▸ **Task item**
Print the records below word for word, beginning with the first line and ending once the line containing "the lower energy?**" is printed.

▸ **Information given**
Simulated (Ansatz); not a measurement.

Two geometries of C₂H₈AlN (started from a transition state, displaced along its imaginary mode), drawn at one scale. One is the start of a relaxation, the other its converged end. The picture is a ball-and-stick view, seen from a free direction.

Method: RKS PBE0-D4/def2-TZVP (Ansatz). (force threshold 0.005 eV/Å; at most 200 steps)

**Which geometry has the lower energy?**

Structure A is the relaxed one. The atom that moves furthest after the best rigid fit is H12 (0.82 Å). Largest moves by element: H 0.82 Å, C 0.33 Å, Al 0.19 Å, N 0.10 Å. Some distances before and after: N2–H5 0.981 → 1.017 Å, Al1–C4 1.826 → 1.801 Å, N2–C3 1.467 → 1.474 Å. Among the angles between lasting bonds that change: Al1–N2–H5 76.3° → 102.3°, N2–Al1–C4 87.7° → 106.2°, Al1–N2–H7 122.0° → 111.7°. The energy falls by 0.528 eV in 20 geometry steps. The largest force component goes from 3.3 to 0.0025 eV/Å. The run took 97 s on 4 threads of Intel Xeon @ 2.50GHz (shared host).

▸ **Response box**
Simulated (Ansatz); not a measurement.

Two geometries of C₂H₈AlN (started from a transition state, displaced along its imaginary mode), drawn at one scale. One is the start of a relaxation, the other its converged end. The picture is a ball-and-stick view, seen from a free direction.

Method: RKS PBE0-D4/def2-TZVP (Ansatz). (force threshold 0.005 eV/Å; at most 200 steps)

**Which geometry has the lower energy?**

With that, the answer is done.